Look through the records below for the line with "It is tetragonal, I4/mmm". Return that line and each one after it up to and including the line with "tblite solves periodic", exactly.

-.-.-

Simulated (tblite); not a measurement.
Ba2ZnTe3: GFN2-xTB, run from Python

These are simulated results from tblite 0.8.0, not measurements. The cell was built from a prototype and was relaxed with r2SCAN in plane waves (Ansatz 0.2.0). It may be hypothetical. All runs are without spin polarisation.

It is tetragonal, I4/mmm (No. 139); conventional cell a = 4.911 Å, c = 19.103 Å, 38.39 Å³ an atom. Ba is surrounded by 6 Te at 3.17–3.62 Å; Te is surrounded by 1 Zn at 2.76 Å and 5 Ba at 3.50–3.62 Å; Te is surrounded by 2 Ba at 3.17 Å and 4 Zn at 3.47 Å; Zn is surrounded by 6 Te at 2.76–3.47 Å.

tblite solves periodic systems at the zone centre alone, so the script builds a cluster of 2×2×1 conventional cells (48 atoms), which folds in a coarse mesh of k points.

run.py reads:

-.-.-

- **PROBLEM SOLUTION**:
It is tetragonal, I4/mmm (No. 139); conventional cell a = 4.911 Å, c = 19.103 Å, 38.39 Å³ an atom. Ba is surrounded by 6 Te at 3.17–3.62 Å; Te is surrounded by 1 Zn at 2.76 Å and 5 Ba at 3.50–3.62 Å; Te is surrounded by 2 Ba at 3.17 Å and 4 Zn at 3.47 Å; Zn is surrounded by 6 Te at 2.76–3.47 Å.

tblite solves periodic systems at the zone centre alone, so the script builds a cluster of 2×2×1 conventional cells (48 atoms), which folds in a coarse mesh of k points.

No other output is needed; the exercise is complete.